**Assigned task**
Could you restate every record below word for word?

**Dataset excerpts**
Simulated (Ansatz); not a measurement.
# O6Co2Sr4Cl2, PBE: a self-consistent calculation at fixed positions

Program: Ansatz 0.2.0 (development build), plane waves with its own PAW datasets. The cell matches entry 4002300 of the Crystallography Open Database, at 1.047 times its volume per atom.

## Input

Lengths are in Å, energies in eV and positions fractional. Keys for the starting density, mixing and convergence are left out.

**Answer area**
Simulated (Ansatz); not a measurement.
# O6Co2Sr4Cl2, PBE: a self-consistent calculation at fixed positions

Program: Ansatz 0.2.0 (development build), plane waves with its own PAW datasets. The cell matches entry 4002300 of the Crystallography Open Database, at 1.047 times its volume per atom.

## Input

Lengths are in Å, energies in eV and positions fractional. Keys for the starting density, mixing and convergence are left out.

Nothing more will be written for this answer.